───── THE DATA ─────

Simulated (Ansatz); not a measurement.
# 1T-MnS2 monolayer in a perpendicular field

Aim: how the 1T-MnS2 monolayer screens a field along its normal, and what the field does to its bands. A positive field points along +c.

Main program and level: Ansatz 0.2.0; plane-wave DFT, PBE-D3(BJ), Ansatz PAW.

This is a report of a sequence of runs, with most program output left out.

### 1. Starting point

─────

◆ WORK ORDER
The complete listing, from first line to last, should be copied verbatim.

◆ EXERCISE RESULT
Simulated (Ansatz); not a measurement.
# 1T-MnS2 monolayer in a perpendicular field

Aim: how the 1T-MnS2 monolayer screens a field along its normal, and what the field does to its bands. A positive field points along +c.

Main program and level: Ansatz 0.2.0; plane-wave DFT, PBE-D3(BJ), Ansatz PAW.

This is a report of a sequence of runs, with most program output left out.

### 1. Starting point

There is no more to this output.